REQUIREMENT | Reproduce the entire listing below verbatim.

= Beginning of Section =

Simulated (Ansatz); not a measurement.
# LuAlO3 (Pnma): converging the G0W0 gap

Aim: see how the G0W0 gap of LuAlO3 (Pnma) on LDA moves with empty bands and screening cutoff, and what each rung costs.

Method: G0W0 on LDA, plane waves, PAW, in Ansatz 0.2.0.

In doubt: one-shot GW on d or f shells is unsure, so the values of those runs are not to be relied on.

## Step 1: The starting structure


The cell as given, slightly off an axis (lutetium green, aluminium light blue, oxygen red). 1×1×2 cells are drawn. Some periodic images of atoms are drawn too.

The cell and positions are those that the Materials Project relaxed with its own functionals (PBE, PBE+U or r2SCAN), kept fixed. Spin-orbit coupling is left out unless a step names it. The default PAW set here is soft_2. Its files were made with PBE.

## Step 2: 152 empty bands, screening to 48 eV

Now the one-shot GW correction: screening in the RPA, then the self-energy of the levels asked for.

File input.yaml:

= End of Section =

SOLUTION |
Simulated (Ansatz); not a measurement.
# LuAlO3 (Pnma): converging the G0W0 gap

Aim: see how the G0W0 gap of LuAlO3 (Pnma) on LDA moves with empty bands and screening cutoff, and what each rung costs.

Method: G0W0 on LDA, plane waves, PAW, in Ansatz 0.2.0.

In doubt: one-shot GW on d or f shells is unsure, so the values of those runs are not to be relied on.

## Step 1: The starting structure


The cell as given, slightly off an axis (lutetium green, aluminium light blue, oxygen red). 1×1×2 cells are drawn. Some periodic images of atoms are drawn too.

The cell and positions are those that the Materials Project relaxed with its own functionals (PBE, PBE+U or r2SCAN), kept fixed. Spin-orbit coupling is left out unless a step names it. The default PAW set here is soft_2. Its files were made with PBE.

## Step 2: 152 empty bands, screening to 48 eV

Now the one-shot GW correction: screening in the RPA, then the self-energy of the levels asked for.

File input.yaml:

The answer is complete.